Work request
Below are some records; quote exactly the lines from the one that contains "# Ta (Im-3m)" through the one that contains "Potentials or basis: VASP", inclusive, and no others.

Dataset excerpts
'''
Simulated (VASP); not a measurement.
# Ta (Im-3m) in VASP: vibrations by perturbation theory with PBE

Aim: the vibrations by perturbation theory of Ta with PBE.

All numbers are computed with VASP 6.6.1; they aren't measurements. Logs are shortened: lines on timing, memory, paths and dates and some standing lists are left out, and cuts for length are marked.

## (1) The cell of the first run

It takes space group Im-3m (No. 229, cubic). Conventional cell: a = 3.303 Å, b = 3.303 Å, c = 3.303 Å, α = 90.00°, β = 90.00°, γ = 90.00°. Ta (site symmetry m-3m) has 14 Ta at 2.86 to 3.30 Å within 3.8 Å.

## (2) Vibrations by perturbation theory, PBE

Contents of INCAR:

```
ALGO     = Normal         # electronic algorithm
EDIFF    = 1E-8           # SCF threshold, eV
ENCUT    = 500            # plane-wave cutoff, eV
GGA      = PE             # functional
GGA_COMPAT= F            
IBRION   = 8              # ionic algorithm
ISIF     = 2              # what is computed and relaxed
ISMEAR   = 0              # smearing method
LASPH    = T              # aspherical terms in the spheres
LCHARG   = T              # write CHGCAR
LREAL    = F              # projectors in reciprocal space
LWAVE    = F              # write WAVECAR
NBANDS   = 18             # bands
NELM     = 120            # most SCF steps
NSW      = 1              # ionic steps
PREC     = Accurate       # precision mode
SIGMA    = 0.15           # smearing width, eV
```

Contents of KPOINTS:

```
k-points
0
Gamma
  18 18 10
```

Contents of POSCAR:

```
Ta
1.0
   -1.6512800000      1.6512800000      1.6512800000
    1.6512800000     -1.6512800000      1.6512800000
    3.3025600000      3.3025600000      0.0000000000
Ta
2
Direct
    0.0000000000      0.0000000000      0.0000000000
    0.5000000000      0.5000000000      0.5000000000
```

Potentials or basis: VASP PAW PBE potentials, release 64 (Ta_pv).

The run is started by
'''

Result
# Ta (Im-3m) in VASP: vibrations by perturbation theory with PBE

Aim: the vibrations by perturbation theory of Ta with PBE.

All numbers are computed with VASP 6.6.1; they aren't measurements. Logs are shortened: lines on timing, memory, paths and dates and some standing lists are left out, and cuts for length are marked.

## (1) The cell of the first run

It takes space group Im-3m (No. 229, cubic). Conventional cell: a = 3.303 Å, b = 3.303 Å, c = 3.303 Å, α = 90.00°, β = 90.00°, γ = 90.00°. Ta (site symmetry m-3m) has 14 Ta at 2.86 to 3.30 Å within 3.8 Å.

## (2) Vibrations by perturbation theory, PBE

Contents of INCAR:

```
ALGO     = Normal         # electronic algorithm
EDIFF    = 1E-8           # SCF threshold, eV
ENCUT    = 500            # plane-wave cutoff, eV
GGA      = PE             # functional
GGA_COMPAT= F            
IBRION   = 8              # ionic algorithm
ISIF     = 2              # what is computed and relaxed
ISMEAR   = 0              # smearing method
LASPH    = T              # aspherical terms in the spheres
LCHARG   = T              # write CHGCAR
LREAL    = F              # projectors in reciprocal space
LWAVE    = F              # write WAVECAR
NBANDS   = 18             # bands
NELM     = 120            # most SCF steps
NSW      = 1              # ionic steps
PREC     = Accurate       # precision mode
SIGMA    = 0.15           # smearing width, eV
```

Contents of KPOINTS:

```
k-points
0
Gamma
  18 18 10
```

Contents of POSCAR:

```
Ta
1.0
   -1.6512800000      1.6512800000      1.6512800000
    1.6512800000     -1.6512800000      1.6512800000
    3.3025600000      3.3025600000      0.0000000000
Ta
2
Direct
    0.0000000000      0.0000000000      0.0000000000
    0.5000000000      0.5000000000      0.5000000000
```

Potentials or basis: VASP PAW PBE potentials, release 64 (Ta_pv).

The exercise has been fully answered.